________

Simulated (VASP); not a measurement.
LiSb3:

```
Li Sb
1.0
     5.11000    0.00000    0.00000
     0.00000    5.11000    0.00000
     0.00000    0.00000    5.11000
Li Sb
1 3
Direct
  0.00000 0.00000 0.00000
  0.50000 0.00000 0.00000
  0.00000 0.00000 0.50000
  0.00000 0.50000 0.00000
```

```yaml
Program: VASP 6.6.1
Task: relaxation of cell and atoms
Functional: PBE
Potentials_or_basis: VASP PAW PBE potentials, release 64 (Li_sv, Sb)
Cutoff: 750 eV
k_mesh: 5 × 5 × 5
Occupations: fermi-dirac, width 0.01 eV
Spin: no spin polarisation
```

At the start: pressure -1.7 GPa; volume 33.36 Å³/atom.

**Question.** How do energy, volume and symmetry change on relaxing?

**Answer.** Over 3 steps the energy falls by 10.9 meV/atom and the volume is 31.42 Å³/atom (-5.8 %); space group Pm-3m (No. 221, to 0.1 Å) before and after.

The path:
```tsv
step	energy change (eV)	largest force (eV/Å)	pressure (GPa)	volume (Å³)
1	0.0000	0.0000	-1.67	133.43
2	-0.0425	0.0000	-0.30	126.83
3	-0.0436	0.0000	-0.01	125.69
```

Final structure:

________

§ **Task item**
Each line of the records should be transcribed without change.

§ **Expected answer**
Simulated (VASP); not a measurement.
LiSb3:

```
Li Sb
1.0
     5.11000    0.00000    0.00000
     0.00000    5.11000    0.00000
     0.00000    0.00000    5.11000
Li Sb
1 3
Direct
  0.00000 0.00000 0.00000
  0.50000 0.00000 0.00000
  0.00000 0.00000 0.50000
  0.00000 0.50000 0.00000
```

```yaml
Program: VASP 6.6.1
Task: relaxation of cell and atoms
Functional: PBE
Potentials_or_basis: VASP PAW PBE potentials, release 64 (Li_sv, Sb)
Cutoff: 750 eV
k_mesh: 5 × 5 × 5
Occupations: fermi-dirac, width 0.01 eV
Spin: no spin polarisation
```

At the start: pressure -1.7 GPa; volume 33.36 Å³/atom.

**Question.** How do energy, volume and symmetry change on relaxing?

**Answer.** Over 3 steps the energy falls by 10.9 meV/atom and the volume is 31.42 Å³/atom (-5.8 %); space group Pm-3m (No. 221, to 0.1 Å) before and after.

The path:
```tsv
step	energy change (eV)	largest force (eV/Å)	pressure (GPa)	volume (Å³)
1	0.0000	0.0000	-1.67	133.43
2	-0.0425	0.0000	-0.30	126.83
3	-0.0436	0.0000	-0.01	125.69
```

Final structure:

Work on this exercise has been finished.